# BRIEF
Give again the entries below exactly, beginning at the first line and ending at the line with "Zero-point change 2.0".

#### PROVIDED DATA
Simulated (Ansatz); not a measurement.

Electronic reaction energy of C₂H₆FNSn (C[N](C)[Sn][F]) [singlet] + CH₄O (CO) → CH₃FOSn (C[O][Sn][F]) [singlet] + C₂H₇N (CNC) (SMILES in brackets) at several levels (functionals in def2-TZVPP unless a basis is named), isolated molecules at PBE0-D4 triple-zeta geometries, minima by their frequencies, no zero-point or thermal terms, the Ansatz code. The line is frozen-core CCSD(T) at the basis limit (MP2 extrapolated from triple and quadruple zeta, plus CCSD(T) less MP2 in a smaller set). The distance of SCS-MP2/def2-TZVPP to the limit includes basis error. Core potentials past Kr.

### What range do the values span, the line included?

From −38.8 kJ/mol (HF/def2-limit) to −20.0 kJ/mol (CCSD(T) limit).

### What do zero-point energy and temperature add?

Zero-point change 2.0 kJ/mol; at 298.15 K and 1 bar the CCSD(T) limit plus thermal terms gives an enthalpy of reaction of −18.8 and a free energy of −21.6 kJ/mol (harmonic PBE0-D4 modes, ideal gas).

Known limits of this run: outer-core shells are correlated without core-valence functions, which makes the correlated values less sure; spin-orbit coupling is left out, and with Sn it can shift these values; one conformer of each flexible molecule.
########

# EXERCISE RESULT
Simulated (Ansatz); not a measurement.

Electronic reaction energy of C₂H₆FNSn (C[N](C)[Sn][F]) [singlet] + CH₄O (CO) → CH₃FOSn (C[O][Sn][F]) [singlet] + C₂H₇N (CNC) (SMILES in brackets) at several levels (functionals in def2-TZVPP unless a basis is named), isolated molecules at PBE0-D4 triple-zeta geometries, minima by their frequencies, no zero-point or thermal terms, the Ansatz code. The line is frozen-core CCSD(T) at the basis limit (MP2 extrapolated from triple and quadruple zeta, plus CCSD(T) less MP2 in a smaller set). The distance of SCS-MP2/def2-TZVPP to the limit includes basis error. Core potentials past Kr.

### What range do the values span, the line included?

From −38.8 kJ/mol (HF/def2-limit) to −20.0 kJ/mol (CCSD(T) limit).

### What do zero-point energy and temperature add?

Zero-point change 2.0 kJ/mol; at 298.15 K and 1 bar the CCSD(T) limit plus thermal terms gives an enthalpy of reaction of −18.8 and a free energy of −21.6 kJ/mol (harmonic PBE0-D4 modes, ideal gas).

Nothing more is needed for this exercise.